▸ Work order:
Until the line containing "(1) Fit a straight" has been reproduced, keep reproducing each line of the material below exactly, starting with the first.

▸ Supplied records:
- Opening Delimiter -

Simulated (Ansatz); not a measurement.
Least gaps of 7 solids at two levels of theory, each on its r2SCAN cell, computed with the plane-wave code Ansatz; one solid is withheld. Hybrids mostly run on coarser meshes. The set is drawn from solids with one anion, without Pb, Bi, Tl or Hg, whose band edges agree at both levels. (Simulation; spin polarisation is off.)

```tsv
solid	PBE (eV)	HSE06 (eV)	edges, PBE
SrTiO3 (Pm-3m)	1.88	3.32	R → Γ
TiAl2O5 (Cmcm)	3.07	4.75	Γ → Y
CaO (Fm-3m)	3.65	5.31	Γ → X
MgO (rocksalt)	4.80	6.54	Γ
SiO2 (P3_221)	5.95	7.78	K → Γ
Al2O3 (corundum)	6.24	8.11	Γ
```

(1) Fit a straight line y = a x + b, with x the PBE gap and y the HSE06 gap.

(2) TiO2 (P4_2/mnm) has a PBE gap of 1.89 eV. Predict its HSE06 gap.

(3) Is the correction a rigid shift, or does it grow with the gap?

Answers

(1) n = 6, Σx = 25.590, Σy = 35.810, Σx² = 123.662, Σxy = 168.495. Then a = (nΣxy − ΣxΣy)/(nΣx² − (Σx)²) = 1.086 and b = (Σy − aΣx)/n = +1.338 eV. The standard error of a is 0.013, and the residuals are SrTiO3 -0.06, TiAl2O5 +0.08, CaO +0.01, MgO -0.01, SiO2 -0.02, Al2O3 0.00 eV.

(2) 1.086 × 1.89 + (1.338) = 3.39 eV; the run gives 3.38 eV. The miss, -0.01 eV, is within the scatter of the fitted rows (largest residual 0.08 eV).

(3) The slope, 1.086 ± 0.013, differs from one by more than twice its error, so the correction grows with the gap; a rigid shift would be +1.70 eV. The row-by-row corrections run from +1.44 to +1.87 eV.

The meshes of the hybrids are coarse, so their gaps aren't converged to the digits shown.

- Closing Delimiter -

▸ Exercise answer:
Simulated (Ansatz); not a measurement.
Least gaps of 7 solids at two levels of theory, each on its r2SCAN cell, computed with the plane-wave code Ansatz; one solid is withheld. Hybrids mostly run on coarser meshes. The set is drawn from solids with one anion, without Pb, Bi, Tl or Hg, whose band edges agree at both levels. (Simulation; spin polarisation is off.)

```tsv
solid	PBE (eV)	HSE06 (eV)	edges, PBE
SrTiO3 (Pm-3m)	1.88	3.32	R → Γ
TiAl2O5 (Cmcm)	3.07	4.75	Γ → Y
CaO (Fm-3m)	3.65	5.31	Γ → X
MgO (rocksalt)	4.80	6.54	Γ
SiO2 (P3_221)	5.95	7.78	K → Γ
Al2O3 (corundum)	6.24	8.11	Γ
```

(1) Fit a straight line y = a x + b, with x the PBE gap and y the HSE06 gap.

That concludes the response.